-------- Dataset records --------
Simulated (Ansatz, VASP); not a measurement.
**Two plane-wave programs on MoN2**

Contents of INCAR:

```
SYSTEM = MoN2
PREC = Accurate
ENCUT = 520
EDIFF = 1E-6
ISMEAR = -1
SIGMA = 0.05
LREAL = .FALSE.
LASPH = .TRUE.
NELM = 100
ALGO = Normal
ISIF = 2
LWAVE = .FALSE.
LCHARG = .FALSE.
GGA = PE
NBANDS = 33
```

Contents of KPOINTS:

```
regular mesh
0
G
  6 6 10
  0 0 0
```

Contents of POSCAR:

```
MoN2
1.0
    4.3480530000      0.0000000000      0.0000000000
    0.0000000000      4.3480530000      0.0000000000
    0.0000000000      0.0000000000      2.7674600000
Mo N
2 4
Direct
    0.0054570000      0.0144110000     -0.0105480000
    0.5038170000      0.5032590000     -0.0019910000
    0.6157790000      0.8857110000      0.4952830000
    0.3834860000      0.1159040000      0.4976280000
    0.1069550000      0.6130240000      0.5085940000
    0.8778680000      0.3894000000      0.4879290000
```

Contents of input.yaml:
--------

**Required action**
Retype the entries exactly, please. Leave no line out.

**Answer box**
Simulated (Ansatz, VASP); not a measurement.
**Two plane-wave programs on MoN2**

Contents of INCAR:

```
SYSTEM = MoN2
PREC = Accurate
ENCUT = 520
EDIFF = 1E-6
ISMEAR = -1
SIGMA = 0.05
LREAL = .FALSE.
LASPH = .TRUE.
NELM = 100
ALGO = Normal
ISIF = 2
LWAVE = .FALSE.
LCHARG = .FALSE.
GGA = PE
NBANDS = 33
```

Contents of KPOINTS:

```
regular mesh
0
G
  6 6 10
  0 0 0
```

Contents of POSCAR:

```
MoN2
1.0
    4.3480530000      0.0000000000      0.0000000000
    0.0000000000      4.3480530000      0.0000000000
    0.0000000000      0.0000000000      2.7674600000
Mo N
2 4
Direct
    0.0054570000      0.0144110000     -0.0105480000
    0.5038170000      0.5032590000     -0.0019910000
    0.6157790000      0.8857110000      0.4952830000
    0.3834860000      0.1159040000      0.4976280000
    0.1069550000      0.6130240000      0.5085940000
    0.8778680000      0.3894000000      0.4879290000
```

Contents of input.yaml:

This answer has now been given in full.